[SUPPLIED RECORDS]

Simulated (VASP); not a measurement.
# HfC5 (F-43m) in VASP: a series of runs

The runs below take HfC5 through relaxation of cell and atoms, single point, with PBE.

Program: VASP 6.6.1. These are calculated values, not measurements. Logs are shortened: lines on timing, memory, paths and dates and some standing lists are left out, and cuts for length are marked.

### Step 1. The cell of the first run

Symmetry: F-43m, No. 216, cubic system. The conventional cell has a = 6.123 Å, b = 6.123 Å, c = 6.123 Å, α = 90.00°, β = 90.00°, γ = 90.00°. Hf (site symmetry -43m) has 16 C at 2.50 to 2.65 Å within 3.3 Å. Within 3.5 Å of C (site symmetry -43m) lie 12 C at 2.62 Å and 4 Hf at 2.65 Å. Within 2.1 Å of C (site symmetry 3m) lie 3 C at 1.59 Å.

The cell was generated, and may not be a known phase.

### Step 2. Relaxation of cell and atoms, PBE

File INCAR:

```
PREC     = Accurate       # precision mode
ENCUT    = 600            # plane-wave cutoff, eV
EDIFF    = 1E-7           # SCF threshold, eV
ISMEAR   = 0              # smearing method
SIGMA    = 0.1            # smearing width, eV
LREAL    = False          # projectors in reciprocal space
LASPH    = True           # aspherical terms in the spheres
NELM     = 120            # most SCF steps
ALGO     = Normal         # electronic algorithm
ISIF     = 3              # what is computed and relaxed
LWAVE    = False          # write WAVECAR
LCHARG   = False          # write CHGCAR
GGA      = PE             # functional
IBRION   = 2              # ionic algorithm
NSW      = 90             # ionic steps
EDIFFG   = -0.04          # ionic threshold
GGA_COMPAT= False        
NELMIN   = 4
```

[/SUPPLIED RECORDS]

■ **TASK ITEM**
Retype the records above exactly, from their first line through the line that contains "Program: VASP 6.6.1.", and stop there.

■ **YOUR RESPONSE**
Simulated (VASP); not a measurement.
# HfC5 (F-43m) in VASP: a series of runs

The runs below take HfC5 through relaxation of cell and atoms, single point, with PBE.

Program: VASP 6.6.1. These are calculated values, not measurements. Logs are shortened: lines on timing, memory, paths and dates and some standing lists are left out, and cuts for length are marked.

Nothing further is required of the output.